****************************************

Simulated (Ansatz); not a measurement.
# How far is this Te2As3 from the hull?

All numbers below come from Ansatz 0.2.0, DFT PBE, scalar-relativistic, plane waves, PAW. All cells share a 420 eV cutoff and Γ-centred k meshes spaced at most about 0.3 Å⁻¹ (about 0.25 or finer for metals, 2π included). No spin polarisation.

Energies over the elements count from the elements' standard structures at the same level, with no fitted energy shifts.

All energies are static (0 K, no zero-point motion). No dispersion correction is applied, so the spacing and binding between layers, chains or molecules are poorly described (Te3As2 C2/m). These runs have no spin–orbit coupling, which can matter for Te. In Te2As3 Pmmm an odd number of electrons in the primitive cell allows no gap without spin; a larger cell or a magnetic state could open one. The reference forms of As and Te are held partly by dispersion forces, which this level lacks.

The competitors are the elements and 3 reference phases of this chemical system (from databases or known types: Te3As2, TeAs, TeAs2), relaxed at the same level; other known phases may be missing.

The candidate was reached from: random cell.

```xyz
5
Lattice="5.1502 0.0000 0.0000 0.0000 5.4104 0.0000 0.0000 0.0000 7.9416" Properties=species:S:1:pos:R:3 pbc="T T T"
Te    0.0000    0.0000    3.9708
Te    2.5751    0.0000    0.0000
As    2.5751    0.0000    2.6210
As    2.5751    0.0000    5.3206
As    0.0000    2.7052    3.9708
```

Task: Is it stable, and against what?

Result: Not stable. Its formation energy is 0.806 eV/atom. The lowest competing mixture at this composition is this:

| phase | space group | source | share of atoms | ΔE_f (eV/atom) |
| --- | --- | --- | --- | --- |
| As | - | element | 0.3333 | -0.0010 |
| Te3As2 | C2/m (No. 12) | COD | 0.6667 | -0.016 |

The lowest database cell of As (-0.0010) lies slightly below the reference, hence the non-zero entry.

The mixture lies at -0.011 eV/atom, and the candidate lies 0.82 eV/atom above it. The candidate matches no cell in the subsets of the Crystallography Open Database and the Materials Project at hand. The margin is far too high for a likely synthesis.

****************************************

Work request: Quote the listing above from its first line to the line with "The lowest database", inclusive, and add nothing.

Response area:
Simulated (Ansatz); not a measurement.
# How far is this Te2As3 from the hull?

All numbers below come from Ansatz 0.2.0, DFT PBE, scalar-relativistic, plane waves, PAW. All cells share a 420 eV cutoff and Γ-centred k meshes spaced at most about 0.3 Å⁻¹ (about 0.25 or finer for metals, 2π included). No spin polarisation.

Energies over the elements count from the elements' standard structures at the same level, with no fitted energy shifts.

All energies are static (0 K, no zero-point motion). No dispersion correction is applied, so the spacing and binding between layers, chains or molecules are poorly described (Te3As2 C2/m). These runs have no spin–orbit coupling, which can matter for Te. In Te2As3 Pmmm an odd number of electrons in the primitive cell allows no gap without spin; a larger cell or a magnetic state could open one. The reference forms of As and Te are held partly by dispersion forces, which this level lacks.

The competitors are the elements and 3 reference phases of this chemical system (from databases or known types: Te3As2, TeAs, TeAs2), relaxed at the same level; other known phases may be missing.

The candidate was reached from: random cell.

```xyz
5
Lattice="5.1502 0.0000 0.0000 0.0000 5.4104 0.0000 0.0000 0.0000 7.9416" Properties=species:S:1:pos:R:3 pbc="T T T"
Te    0.0000    0.0000    3.9708
Te    2.5751    0.0000    0.0000
As    2.5751    0.0000    2.6210
As    2.5751    0.0000    5.3206
As    0.0000    2.7052    3.9708
```

Task: Is it stable, and against what?

Result: Not stable. Its formation energy is 0.806 eV/atom. The lowest competing mixture at this composition is this:

| phase | space group | source | share of atoms | ΔE_f (eV/atom) |
| --- | --- | --- | --- | --- |
| As | - | element | 0.3333 | -0.0010 |
| Te3As2 | C2/m (No. 12) | COD | 0.6667 | -0.016 |

The lowest database cell of As (-0.0010) lies slightly below the reference, hence the non-zero entry.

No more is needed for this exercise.